** Work task **
Output the material exactly, line by line.

══════

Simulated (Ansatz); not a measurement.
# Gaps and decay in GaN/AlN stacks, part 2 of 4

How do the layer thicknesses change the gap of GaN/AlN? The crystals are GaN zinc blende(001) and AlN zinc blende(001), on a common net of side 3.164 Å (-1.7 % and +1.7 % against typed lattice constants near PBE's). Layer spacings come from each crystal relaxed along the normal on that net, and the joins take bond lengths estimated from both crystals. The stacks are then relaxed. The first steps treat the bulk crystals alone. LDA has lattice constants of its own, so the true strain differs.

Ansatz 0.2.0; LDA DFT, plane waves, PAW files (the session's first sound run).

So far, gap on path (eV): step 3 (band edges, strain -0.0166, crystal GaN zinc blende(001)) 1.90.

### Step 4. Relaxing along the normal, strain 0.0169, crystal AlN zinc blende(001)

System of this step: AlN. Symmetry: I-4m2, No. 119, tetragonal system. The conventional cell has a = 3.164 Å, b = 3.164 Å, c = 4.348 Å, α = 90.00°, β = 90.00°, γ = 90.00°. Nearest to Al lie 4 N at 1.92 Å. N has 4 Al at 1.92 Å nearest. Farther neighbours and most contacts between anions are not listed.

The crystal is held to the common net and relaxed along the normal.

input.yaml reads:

══════

** Written reply **
Simulated (Ansatz); not a measurement.
# Gaps and decay in GaN/AlN stacks, part 2 of 4

How do the layer thicknesses change the gap of GaN/AlN? The crystals are GaN zinc blende(001) and AlN zinc blende(001), on a common net of side 3.164 Å (-1.7 % and +1.7 % against typed lattice constants near PBE's). Layer spacings come from each crystal relaxed along the normal on that net, and the joins take bond lengths estimated from both crystals. The stacks are then relaxed. The first steps treat the bulk crystals alone. LDA has lattice constants of its own, so the true strain differs.

Ansatz 0.2.0; LDA DFT, plane waves, PAW files (the session's first sound run).

So far, gap on path (eV): step 3 (band edges, strain -0.0166, crystal GaN zinc blende(001)) 1.90.

### Step 4. Relaxing along the normal, strain 0.0169, crystal AlN zinc blende(001)

System of this step: AlN. Symmetry: I-4m2, No. 119, tetragonal system. The conventional cell has a = 3.164 Å, b = 3.164 Å, c = 4.348 Å, α = 90.00°, β = 90.00°, γ = 90.00°. Nearest to Al lie 4 N at 1.92 Å. N has 4 Al at 1.92 Å nearest. Farther neighbours and most contacts between anions are not listed.

The crystal is held to the common net and relaxed along the normal.

input.yaml reads:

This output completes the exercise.